Activity: Two lines mark the range in the entries below: the one holding "3.78 3.78 |" and the one holding "1.41 1.41 |". Set down those two and all lines between them, exactly.

Entries supplied:
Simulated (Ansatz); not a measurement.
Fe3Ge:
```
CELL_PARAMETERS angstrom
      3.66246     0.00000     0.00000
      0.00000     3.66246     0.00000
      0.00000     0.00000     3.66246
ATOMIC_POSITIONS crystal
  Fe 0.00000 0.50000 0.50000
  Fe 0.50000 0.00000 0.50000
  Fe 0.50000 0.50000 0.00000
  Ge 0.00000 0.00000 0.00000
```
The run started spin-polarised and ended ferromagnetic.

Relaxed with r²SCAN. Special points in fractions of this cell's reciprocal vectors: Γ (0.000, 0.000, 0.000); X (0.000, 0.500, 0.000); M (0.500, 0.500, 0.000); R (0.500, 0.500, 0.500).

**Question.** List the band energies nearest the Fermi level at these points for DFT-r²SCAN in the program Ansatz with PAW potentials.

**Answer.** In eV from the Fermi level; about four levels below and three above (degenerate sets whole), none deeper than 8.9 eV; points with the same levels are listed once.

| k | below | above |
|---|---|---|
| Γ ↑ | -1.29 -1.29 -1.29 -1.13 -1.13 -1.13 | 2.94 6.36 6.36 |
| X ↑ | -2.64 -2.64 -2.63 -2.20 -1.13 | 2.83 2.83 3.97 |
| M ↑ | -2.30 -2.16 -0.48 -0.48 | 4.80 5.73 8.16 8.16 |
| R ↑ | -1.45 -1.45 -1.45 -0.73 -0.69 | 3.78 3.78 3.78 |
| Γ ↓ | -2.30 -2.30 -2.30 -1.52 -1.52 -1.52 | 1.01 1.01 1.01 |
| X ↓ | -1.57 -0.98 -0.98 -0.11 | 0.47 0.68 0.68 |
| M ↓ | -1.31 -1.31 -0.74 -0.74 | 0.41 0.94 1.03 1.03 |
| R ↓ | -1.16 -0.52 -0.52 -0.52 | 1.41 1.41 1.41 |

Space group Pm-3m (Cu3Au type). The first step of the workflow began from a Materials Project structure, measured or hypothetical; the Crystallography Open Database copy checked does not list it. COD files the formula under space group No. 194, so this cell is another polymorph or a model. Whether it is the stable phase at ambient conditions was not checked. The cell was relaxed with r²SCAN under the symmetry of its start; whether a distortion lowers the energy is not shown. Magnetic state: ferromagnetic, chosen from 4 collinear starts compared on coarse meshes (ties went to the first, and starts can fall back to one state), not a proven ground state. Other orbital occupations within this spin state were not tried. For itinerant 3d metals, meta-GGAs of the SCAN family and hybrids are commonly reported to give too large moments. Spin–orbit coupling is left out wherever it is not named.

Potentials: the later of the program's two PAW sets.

Task output:
| R ↑ | -1.45 -1.45 -1.45 -0.73 -0.69 | 3.78 3.78 3.78 |
| Γ ↓ | -2.30 -2.30 -2.30 -1.52 -1.52 -1.52 | 1.01 1.01 1.01 |
| X ↓ | -1.57 -0.98 -0.98 -0.11 | 0.47 0.68 0.68 |
| M ↓ | -1.31 -1.31 -0.74 -0.74 | 0.41 0.94 1.03 1.03 |
| R ↓ | -1.16 -0.52 -0.52 -0.52 | 1.41 1.41 1.41 |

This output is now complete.